+-------+

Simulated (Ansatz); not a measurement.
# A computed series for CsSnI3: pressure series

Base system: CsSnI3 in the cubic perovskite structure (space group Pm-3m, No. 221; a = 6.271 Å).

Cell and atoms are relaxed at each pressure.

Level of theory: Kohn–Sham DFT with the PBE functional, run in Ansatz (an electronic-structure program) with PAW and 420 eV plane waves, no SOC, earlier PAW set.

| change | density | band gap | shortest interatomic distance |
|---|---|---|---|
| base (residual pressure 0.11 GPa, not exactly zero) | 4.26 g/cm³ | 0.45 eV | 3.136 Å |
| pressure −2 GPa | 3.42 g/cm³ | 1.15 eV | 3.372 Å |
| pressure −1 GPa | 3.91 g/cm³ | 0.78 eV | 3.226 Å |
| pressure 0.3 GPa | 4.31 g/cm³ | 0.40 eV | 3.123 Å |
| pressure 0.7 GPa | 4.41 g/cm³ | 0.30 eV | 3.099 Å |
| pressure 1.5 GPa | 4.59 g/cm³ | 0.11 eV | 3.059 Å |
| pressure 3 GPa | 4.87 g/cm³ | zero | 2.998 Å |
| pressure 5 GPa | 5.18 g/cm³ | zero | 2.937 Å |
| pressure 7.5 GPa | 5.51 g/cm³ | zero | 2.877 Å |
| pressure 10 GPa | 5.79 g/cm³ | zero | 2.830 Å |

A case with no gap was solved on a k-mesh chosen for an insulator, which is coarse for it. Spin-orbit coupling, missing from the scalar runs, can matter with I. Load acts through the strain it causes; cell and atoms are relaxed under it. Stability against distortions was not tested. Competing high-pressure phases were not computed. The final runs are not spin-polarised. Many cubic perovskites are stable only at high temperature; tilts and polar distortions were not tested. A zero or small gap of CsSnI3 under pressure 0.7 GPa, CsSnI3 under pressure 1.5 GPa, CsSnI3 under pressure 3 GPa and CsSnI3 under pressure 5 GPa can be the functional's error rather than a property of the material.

+-------+

**Action item:**
Quote exactly the first line of the data and every line after it through the one holding "zero | 2.830 Å |".

**Answer area:**
Simulated (Ansatz); not a measurement.
# A computed series for CsSnI3: pressure series

Base system: CsSnI3 in the cubic perovskite structure (space group Pm-3m, No. 221; a = 6.271 Å).

Cell and atoms are relaxed at each pressure.

Level of theory: Kohn–Sham DFT with the PBE functional, run in Ansatz (an electronic-structure program) with PAW and 420 eV plane waves, no SOC, earlier PAW set.

| change | density | band gap | shortest interatomic distance |
|---|---|---|---|
| base (residual pressure 0.11 GPa, not exactly zero) | 4.26 g/cm³ | 0.45 eV | 3.136 Å |
| pressure −2 GPa | 3.42 g/cm³ | 1.15 eV | 3.372 Å |
| pressure −1 GPa | 3.91 g/cm³ | 0.78 eV | 3.226 Å |
| pressure 0.3 GPa | 4.31 g/cm³ | 0.40 eV | 3.123 Å |
| pressure 0.7 GPa | 4.41 g/cm³ | 0.30 eV | 3.099 Å |
| pressure 1.5 GPa | 4.59 g/cm³ | 0.11 eV | 3.059 Å |
| pressure 3 GPa | 4.87 g/cm³ | zero | 2.998 Å |
| pressure 5 GPa | 5.18 g/cm³ | zero | 2.937 Å |
| pressure 7.5 GPa | 5.51 g/cm³ | zero | 2.877 Å |
| pressure 10 GPa | 5.79 g/cm³ | zero | 2.830 Å |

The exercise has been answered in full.